Task item: Output the data below line for line, exactly, up to and including the line where "The cell isn't" appears.

▬▬▬

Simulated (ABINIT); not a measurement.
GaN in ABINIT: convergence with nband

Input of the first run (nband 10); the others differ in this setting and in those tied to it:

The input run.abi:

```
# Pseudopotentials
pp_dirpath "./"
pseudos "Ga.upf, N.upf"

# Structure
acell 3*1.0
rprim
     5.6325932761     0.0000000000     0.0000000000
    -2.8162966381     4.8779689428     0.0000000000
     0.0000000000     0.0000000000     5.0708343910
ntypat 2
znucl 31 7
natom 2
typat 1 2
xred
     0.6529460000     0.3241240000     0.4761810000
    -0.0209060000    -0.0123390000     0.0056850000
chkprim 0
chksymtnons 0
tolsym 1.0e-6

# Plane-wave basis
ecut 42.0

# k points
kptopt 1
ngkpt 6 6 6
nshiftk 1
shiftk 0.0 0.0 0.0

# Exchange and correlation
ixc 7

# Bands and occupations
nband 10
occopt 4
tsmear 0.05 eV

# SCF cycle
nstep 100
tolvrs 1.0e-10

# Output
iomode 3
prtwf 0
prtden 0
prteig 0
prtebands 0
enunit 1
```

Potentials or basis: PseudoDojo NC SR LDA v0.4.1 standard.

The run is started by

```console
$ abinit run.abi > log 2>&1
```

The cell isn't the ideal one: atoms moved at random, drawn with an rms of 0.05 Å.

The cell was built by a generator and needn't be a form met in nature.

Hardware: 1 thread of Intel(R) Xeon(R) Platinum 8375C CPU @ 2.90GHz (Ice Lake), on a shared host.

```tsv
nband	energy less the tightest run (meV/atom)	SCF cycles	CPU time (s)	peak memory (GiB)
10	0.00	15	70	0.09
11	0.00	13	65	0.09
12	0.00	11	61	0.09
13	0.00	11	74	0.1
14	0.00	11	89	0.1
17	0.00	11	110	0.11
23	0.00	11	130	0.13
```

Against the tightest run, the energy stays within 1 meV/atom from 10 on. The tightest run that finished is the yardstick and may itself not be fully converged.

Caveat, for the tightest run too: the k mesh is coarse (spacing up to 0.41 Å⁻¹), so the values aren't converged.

▬▬▬

Task answer:
Simulated (ABINIT); not a measurement.
GaN in ABINIT: convergence with nband

Input of the first run (nband 10); the others differ in this setting and in those tied to it:

The input run.abi:

```
# Pseudopotentials
pp_dirpath "./"
pseudos "Ga.upf, N.upf"

# Structure
acell 3*1.0
rprim
     5.6325932761     0.0000000000     0.0000000000
    -2.8162966381     4.8779689428     0.0000000000
     0.0000000000     0.0000000000     5.0708343910
ntypat 2
znucl 31 7
natom 2
typat 1 2
xred
     0.6529460000     0.3241240000     0.4761810000
    -0.0209060000    -0.0123390000     0.0056850000
chkprim 0
chksymtnons 0
tolsym 1.0e-6

# Plane-wave basis
ecut 42.0

# k points
kptopt 1
ngkpt 6 6 6
nshiftk 1
shiftk 0.0 0.0 0.0

# Exchange and correlation
ixc 7

# Bands and occupations
nband 10
occopt 4
tsmear 0.05 eV

# SCF cycle
nstep 100
tolvrs 1.0e-10

# Output
iomode 3
prtwf 0
prtden 0
prteig 0
prtebands 0
enunit 1
```

Potentials or basis: PseudoDojo NC SR LDA v0.4.1 standard.

The run is started by

```console
$ abinit run.abi > log 2>&1
```

The cell isn't the ideal one: atoms moved at random, drawn with an rms of 0.05 Å.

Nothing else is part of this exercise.